▶ Work request: Reproduce the whole listing below exactly.

▶ Data excerpts:
__________

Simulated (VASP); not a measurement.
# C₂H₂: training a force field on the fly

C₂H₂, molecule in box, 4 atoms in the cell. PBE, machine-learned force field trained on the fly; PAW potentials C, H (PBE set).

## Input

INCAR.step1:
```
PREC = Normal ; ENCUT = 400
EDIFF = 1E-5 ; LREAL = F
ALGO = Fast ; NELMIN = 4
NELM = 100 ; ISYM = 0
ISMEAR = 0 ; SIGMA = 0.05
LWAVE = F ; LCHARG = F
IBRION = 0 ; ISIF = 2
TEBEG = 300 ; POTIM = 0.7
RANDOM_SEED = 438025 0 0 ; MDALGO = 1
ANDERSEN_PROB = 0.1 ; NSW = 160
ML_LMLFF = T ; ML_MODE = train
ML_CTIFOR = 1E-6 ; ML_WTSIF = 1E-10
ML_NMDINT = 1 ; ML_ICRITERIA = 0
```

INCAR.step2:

__________

▶ Written solution:
Simulated (VASP); not a measurement.
# C₂H₂: training a force field on the fly

C₂H₂, molecule in box, 4 atoms in the cell. PBE, machine-learned force field trained on the fly; PAW potentials C, H (PBE set).

## Input

INCAR.step1:
```
PREC = Normal ; ENCUT = 400
EDIFF = 1E-5 ; LREAL = F
ALGO = Fast ; NELMIN = 4
NELM = 100 ; ISYM = 0
ISMEAR = 0 ; SIGMA = 0.05
LWAVE = F ; LCHARG = F
IBRION = 0 ; ISIF = 2
TEBEG = 300 ; POTIM = 0.7
RANDOM_SEED = 438025 0 0 ; MDALGO = 1
ANDERSEN_PROB = 0.1 ; NSW = 160
ML_LMLFF = T ; ML_MODE = train
ML_CTIFOR = 1E-6 ; ML_WTSIF = 1E-10
ML_NMDINT = 1 ; ML_ICRITERIA = 0
```

INCAR.step2:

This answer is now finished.